- [EXERCISE]:
Copy exactly the lines of the material below, starting with the first and including the line that holds "Method: DFT PBE, scalar-relativistic, plane".

- [RECORDS SUPPLIED]:
++++++++++
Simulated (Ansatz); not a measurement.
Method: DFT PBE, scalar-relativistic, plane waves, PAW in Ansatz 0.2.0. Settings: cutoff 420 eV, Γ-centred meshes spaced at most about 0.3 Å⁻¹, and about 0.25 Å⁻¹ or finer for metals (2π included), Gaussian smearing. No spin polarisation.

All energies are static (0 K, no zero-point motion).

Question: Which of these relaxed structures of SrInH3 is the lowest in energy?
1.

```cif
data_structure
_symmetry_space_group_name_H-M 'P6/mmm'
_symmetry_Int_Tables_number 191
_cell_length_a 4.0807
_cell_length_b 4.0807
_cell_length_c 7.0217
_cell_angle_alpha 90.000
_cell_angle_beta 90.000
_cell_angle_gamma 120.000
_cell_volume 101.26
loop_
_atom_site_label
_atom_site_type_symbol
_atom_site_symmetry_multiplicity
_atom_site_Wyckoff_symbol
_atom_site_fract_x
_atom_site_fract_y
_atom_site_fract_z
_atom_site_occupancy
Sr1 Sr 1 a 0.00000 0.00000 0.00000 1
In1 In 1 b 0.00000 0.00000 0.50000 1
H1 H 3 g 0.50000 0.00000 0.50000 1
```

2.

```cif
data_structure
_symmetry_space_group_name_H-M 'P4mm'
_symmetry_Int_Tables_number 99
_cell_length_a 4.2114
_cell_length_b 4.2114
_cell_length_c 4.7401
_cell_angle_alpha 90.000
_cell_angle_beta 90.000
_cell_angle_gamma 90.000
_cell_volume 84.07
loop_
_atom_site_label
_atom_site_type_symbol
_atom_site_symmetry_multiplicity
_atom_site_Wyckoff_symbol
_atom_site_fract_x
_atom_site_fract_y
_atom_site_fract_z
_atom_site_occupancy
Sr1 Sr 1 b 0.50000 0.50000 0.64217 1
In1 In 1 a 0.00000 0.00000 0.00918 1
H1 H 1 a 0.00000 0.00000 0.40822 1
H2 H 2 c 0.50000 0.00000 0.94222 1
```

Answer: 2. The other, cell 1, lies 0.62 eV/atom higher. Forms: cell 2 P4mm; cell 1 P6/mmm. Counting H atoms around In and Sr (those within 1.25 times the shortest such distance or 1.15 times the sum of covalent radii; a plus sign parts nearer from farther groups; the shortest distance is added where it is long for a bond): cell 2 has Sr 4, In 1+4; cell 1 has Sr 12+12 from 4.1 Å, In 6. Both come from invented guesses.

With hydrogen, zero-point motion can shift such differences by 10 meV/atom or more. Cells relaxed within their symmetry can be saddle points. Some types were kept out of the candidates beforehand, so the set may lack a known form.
++++++++++

- [WRITTEN ANSWER]:
Simulated (Ansatz); not a measurement.
Method: DFT PBE, scalar-relativistic, plane waves, PAW in Ansatz 0.2.0. Settings: cutoff 420 eV, Γ-centred meshes spaced at most about 0.3 Å⁻¹, and about 0.25 Å⁻¹ or finer for metals (2π included), Gaussian smearing. No spin polarisation.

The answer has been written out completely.